ACTION ITEM> Your answer must hold only the lines below from the line containing "Level of this" through the line containing "Each layer's defect", each reproduced exactly.

DATA EXTRACT>
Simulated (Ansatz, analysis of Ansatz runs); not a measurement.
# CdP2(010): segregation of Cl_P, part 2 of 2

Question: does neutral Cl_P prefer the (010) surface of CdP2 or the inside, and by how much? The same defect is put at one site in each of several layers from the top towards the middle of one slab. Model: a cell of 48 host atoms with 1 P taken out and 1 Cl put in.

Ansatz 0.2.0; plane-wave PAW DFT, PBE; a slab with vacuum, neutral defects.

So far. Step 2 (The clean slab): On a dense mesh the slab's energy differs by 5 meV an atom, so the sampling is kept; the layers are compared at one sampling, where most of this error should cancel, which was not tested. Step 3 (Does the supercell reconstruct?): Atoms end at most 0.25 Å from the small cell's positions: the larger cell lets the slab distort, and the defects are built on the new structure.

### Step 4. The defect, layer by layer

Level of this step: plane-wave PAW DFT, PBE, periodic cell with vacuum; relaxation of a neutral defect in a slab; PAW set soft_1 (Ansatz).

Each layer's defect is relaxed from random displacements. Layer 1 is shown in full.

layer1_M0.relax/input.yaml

RESPONSE BOX>
Level of this step: plane-wave PAW DFT, PBE, periodic cell with vacuum; relaxation of a neutral defect in a slab; PAW set soft_1 (Ansatz).

Each layer's defect is relaxed from random displacements. Layer 1 is shown in full.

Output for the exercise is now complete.